Exercise -> Each line of the data must be reproduced as it appears.

Provided material ->
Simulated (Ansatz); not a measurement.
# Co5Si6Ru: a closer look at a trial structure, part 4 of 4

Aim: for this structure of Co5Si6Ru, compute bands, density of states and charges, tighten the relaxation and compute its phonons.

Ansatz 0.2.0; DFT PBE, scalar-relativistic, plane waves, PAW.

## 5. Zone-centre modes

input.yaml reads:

Task solution ->
Simulated (Ansatz); not a measurement.
# Co5Si6Ru: a closer look at a trial structure, part 4 of 4

Aim: for this structure of Co5Si6Ru, compute bands, density of states and charges, tighten the relaxation and compute its phonons.

Ansatz 0.2.0; DFT PBE, scalar-relativistic, plane waves, PAW.

## 5. Zone-centre modes

input.yaml reads:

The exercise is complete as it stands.